## INFORMATION SUPPLIED
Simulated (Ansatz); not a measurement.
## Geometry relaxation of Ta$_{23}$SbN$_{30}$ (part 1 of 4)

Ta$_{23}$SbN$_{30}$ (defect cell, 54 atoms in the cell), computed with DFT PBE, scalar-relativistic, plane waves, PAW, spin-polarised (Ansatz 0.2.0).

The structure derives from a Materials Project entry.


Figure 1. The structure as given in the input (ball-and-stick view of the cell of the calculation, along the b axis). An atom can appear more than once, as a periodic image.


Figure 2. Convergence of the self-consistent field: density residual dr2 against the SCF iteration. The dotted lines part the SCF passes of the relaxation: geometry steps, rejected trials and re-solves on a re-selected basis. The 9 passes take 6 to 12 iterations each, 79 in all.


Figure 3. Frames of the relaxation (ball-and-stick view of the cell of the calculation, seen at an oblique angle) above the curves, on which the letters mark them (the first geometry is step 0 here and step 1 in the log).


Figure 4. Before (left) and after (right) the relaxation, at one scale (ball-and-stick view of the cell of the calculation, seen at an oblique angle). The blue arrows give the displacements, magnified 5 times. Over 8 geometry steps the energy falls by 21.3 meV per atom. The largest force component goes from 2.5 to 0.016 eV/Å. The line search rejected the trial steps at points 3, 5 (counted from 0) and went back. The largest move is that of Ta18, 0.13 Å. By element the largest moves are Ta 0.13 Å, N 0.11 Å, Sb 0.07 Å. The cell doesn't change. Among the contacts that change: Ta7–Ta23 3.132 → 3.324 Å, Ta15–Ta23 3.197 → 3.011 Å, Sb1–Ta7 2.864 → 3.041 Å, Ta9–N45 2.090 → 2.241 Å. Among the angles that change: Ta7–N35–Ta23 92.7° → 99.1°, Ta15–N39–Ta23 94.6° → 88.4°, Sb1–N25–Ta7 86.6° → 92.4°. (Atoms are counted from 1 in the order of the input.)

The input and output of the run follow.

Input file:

## WORK ITEM
Print again the lines of the entries above that fall between the line holding "Figure 2. Convergence" and the line holding "The input and output of the run follow.", inclusive, exactly as they stand.

## RESULT
Figure 2. Convergence of the self-consistent field: density residual dr2 against the SCF iteration. The dotted lines part the SCF passes of the relaxation: geometry steps, rejected trials and re-solves on a re-selected basis. The 9 passes take 6 to 12 iterations each, 79 in all.


Figure 3. Frames of the relaxation (ball-and-stick view of the cell of the calculation, seen at an oblique angle) above the curves, on which the letters mark them (the first geometry is step 0 here and step 1 in the log).


Figure 4. Before (left) and after (right) the relaxation, at one scale (ball-and-stick view of the cell of the calculation, seen at an oblique angle). The blue arrows give the displacements, magnified 5 times. Over 8 geometry steps the energy falls by 21.3 meV per atom. The largest force component goes from 2.5 to 0.016 eV/Å. The line search rejected the trial steps at points 3, 5 (counted from 0) and went back. The largest move is that of Ta18, 0.13 Å. By element the largest moves are Ta 0.13 Å, N 0.11 Å, Sb 0.07 Å. The cell doesn't change. Among the contacts that change: Ta7–Ta23 3.132 → 3.324 Å, Ta15–Ta23 3.197 → 3.011 Å, Sb1–Ta7 2.864 → 3.041 Å, Ta9–N45 2.090 → 2.241 Å. Among the angles that change: Ta7–N35–Ta23 92.7° → 99.1°, Ta15–N39–Ta23 94.6° → 88.4°, Sb1–N25–Ta7 86.6° → 92.4°. (Atoms are counted from 1 in the order of the input.)

The input and output of the run follow.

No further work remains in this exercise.